*****
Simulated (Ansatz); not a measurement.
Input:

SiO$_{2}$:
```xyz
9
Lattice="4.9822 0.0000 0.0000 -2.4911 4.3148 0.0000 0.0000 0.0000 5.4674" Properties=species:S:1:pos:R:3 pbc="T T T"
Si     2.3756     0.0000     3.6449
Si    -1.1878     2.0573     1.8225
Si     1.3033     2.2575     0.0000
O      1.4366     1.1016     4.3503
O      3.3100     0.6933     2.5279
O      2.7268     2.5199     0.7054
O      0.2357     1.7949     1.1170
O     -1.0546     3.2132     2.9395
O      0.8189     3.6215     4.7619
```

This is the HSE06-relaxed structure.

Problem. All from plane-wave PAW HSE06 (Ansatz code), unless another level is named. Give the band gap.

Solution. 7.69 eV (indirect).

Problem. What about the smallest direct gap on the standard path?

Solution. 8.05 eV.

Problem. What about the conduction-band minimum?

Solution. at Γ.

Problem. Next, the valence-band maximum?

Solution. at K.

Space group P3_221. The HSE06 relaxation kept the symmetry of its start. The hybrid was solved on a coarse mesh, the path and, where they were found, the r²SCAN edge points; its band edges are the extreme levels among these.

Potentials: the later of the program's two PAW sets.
*****

Action item:
Would you retype exactly the lines above, from the line with "Solution. at K." to the line with "Space group P3_221.", with both end lines kept and nothing more?

Expected answer:
Solution. at K.

Space group P3_221. The HSE06 relaxation kept the symmetry of its start. The hybrid was solved on a coarse mesh, the path and, where they were found, the r²SCAN edge points; its band edges are the extreme levels among these.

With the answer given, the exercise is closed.